GIVEN ENTRIES:
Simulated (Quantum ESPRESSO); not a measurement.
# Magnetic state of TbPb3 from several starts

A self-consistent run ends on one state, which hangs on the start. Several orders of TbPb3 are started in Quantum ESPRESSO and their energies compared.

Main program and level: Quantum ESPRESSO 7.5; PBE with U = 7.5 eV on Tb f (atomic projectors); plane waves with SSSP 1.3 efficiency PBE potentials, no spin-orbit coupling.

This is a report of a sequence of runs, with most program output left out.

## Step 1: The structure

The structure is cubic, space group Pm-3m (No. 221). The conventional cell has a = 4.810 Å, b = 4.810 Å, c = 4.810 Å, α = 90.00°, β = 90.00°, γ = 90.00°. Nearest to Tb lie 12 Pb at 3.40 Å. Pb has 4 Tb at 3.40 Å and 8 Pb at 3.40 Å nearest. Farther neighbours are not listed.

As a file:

WORK REQUEST: The reply should hold only the lines from the beginning of the listing to the line with "## Step 1: The structure", both ends included, unchanged.

WRITTEN REPLY:
Simulated (Quantum ESPRESSO); not a measurement.
# Magnetic state of TbPb3 from several starts

A self-consistent run ends on one state, which hangs on the start. Several orders of TbPb3 are started in Quantum ESPRESSO and their energies compared.

Main program and level: Quantum ESPRESSO 7.5; PBE with U = 7.5 eV on Tb f (atomic projectors); plane waves with SSSP 1.3 efficiency PBE potentials, no spin-orbit coupling.

This is a report of a sequence of runs, with most program output left out.

## Step 1: The structure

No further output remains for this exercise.